__WORK INSTRUCTION__
For the records below, output each line exactly as it appears, from the first through the line with "- uniaxial strain ε_zz = −1.20".

'''

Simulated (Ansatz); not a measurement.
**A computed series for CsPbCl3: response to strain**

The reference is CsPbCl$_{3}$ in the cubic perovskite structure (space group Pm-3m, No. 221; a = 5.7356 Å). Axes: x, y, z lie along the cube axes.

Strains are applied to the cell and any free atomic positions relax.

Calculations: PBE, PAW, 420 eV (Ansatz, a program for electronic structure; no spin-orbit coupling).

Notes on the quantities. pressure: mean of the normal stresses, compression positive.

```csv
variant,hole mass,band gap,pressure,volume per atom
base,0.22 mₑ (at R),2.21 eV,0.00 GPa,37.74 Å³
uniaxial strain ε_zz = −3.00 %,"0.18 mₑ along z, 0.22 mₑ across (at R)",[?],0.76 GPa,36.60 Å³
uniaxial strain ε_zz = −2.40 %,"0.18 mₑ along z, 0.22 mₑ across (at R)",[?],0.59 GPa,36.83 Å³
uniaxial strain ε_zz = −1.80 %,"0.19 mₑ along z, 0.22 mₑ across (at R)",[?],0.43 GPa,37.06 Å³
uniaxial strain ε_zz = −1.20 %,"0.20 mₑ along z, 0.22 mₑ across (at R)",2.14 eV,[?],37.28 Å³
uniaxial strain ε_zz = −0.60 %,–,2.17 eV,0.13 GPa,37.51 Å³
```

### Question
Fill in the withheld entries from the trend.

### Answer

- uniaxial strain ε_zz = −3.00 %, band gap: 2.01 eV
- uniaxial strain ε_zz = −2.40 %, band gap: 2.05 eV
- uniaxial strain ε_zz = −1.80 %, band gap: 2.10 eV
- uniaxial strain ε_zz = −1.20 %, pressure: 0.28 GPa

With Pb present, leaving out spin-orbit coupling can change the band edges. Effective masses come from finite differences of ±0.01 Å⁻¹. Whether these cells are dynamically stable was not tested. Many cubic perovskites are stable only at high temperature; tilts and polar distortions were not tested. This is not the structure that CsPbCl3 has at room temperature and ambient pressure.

'''

__TASK OUTPUT__
Simulated (Ansatz); not a measurement.
**A computed series for CsPbCl3: response to strain**

The reference is CsPbCl$_{3}$ in the cubic perovskite structure (space group Pm-3m, No. 221; a = 5.7356 Å). Axes: x, y, z lie along the cube axes.

Strains are applied to the cell and any free atomic positions relax.

Calculations: PBE, PAW, 420 eV (Ansatz, a program for electronic structure; no spin-orbit coupling).

Notes on the quantities. pressure: mean of the normal stresses, compression positive.

```csv
variant,hole mass,band gap,pressure,volume per atom
base,0.22 mₑ (at R),2.21 eV,0.00 GPa,37.74 Å³
uniaxial strain ε_zz = −3.00 %,"0.18 mₑ along z, 0.22 mₑ across (at R)",[?],0.76 GPa,36.60 Å³
uniaxial strain ε_zz = −2.40 %,"0.18 mₑ along z, 0.22 mₑ across (at R)",[?],0.59 GPa,36.83 Å³
uniaxial strain ε_zz = −1.80 %,"0.19 mₑ along z, 0.22 mₑ across (at R)",[?],0.43 GPa,37.06 Å³
uniaxial strain ε_zz = −1.20 %,"0.20 mₑ along z, 0.22 mₑ across (at R)",2.14 eV,[?],37.28 Å³
uniaxial strain ε_zz = −0.60 %,–,2.17 eV,0.13 GPa,37.51 Å³
```

### Question
Fill in the withheld entries from the trend.

### Answer

- uniaxial strain ε_zz = −3.00 %, band gap: 2.01 eV
- uniaxial strain ε_zz = −2.40 %, band gap: 2.05 eV
- uniaxial strain ε_zz = −1.80 %, band gap: 2.10 eV
- uniaxial strain ε_zz = −1.20 %, pressure: 0.28 GPa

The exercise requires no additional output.